[Start of Attachment]
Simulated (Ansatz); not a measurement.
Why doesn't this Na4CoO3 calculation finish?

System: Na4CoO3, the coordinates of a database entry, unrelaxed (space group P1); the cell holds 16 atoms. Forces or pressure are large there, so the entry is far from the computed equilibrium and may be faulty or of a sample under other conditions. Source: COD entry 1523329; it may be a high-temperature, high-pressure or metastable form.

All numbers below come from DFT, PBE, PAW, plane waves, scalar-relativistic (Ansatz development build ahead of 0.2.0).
[End of Attachment]

Write out the data above again, word for word.

→ **WRITTEN SOLUTION**
Simulated (Ansatz); not a measurement.
Why doesn't this Na4CoO3 calculation finish?

System: Na4CoO3, the coordinates of a database entry, unrelaxed (space group P1); the cell holds 16 atoms. Forces or pressure are large there, so the entry is far from the computed equilibrium and may be faulty or of a sample under other conditions. Source: COD entry 1523329; it may be a high-temperature, high-pressure or metastable form.

All numbers below come from DFT, PBE, PAW, plane waves, scalar-relativistic (Ansatz development build ahead of 0.2.0).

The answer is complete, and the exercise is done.